Material provided >>
******

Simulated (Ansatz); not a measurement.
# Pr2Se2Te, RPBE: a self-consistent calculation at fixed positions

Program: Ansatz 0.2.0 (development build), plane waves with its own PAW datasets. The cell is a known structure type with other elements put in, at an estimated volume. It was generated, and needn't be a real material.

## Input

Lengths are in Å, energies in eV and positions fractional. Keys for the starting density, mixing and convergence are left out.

******

Work item >> Output the data above in full and exactly.

Written response >>
Simulated (Ansatz); not a measurement.
# Pr2Se2Te, RPBE: a self-consistent calculation at fixed positions

Program: Ansatz 0.2.0 (development build), plane waves with its own PAW datasets. The cell is a known structure type with other elements put in, at an estimated volume. It was generated, and needn't be a real material.

## Input

Lengths are in Å, energies in eV and positions fractional. Keys for the starting density, mixing and convergence are left out.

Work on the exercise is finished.